## Work task
Set down the material exactly as given, please, from its first line through the line that includes "Question: What does".

## Extracted data
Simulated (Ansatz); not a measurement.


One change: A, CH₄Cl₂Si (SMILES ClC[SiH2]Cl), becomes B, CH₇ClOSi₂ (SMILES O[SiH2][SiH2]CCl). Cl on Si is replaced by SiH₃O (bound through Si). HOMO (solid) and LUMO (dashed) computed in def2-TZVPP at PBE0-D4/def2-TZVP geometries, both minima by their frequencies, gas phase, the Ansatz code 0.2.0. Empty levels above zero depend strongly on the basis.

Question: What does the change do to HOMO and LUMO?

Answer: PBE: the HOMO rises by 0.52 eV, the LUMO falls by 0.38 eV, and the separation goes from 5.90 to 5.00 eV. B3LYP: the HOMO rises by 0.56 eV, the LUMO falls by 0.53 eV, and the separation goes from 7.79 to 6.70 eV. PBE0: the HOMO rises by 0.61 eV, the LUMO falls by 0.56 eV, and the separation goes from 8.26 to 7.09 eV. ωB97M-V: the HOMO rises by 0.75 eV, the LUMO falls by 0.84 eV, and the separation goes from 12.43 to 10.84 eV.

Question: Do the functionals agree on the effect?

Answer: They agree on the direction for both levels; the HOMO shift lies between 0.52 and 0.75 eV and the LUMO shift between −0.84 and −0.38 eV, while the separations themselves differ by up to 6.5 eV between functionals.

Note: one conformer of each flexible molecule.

## Written reply
Simulated (Ansatz); not a measurement.


One change: A, CH₄Cl₂Si (SMILES ClC[SiH2]Cl), becomes B, CH₇ClOSi₂ (SMILES O[SiH2][SiH2]CCl). Cl on Si is replaced by SiH₃O (bound through Si). HOMO (solid) and LUMO (dashed) computed in def2-TZVPP at PBE0-D4/def2-TZVP geometries, both minima by their frequencies, gas phase, the Ansatz code 0.2.0. Empty levels above zero depend strongly on the basis.

Question: What does the change do to HOMO and LUMO?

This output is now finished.